= = =

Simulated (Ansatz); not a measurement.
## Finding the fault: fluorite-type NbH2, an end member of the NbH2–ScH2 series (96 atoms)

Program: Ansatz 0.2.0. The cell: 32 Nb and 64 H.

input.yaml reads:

= = =

Work order: All lines from the first line of the listing above through the line containing "Program: Ansatz 0.2.0." are to be retyped exactly. Leave out any other line.

Your response:
Simulated (Ansatz); not a measurement.
## Finding the fault: fluorite-type NbH2, an end member of the NbH2–ScH2 series (96 atoms)

Program: Ansatz 0.2.0. The cell: 32 Nb and 64 H.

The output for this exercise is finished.